──────── Source information ────────

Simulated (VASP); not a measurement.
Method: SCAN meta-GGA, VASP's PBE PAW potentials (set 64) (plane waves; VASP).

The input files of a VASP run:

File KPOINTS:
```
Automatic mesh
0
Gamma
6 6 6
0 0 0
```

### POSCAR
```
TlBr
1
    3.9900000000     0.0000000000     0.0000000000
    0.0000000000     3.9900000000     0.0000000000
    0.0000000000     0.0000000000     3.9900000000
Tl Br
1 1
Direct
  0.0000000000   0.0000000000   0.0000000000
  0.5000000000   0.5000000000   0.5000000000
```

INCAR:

────────

Task item
Output the records again in full. Keep every character as written.

Answer space
Simulated (VASP); not a measurement.
Method: SCAN meta-GGA, VASP's PBE PAW potentials (set 64) (plane waves; VASP).

The input files of a VASP run:

File KPOINTS:
```
Automatic mesh
0
Gamma
6 6 6
0 0 0
```

### POSCAR
```
TlBr
1
    3.9900000000     0.0000000000     0.0000000000
    0.0000000000     3.9900000000     0.0000000000
    0.0000000000     0.0000000000     3.9900000000
Tl Br
1 1
Direct
  0.0000000000   0.0000000000   0.0000000000
  0.5000000000   0.5000000000   0.5000000000
```

INCAR:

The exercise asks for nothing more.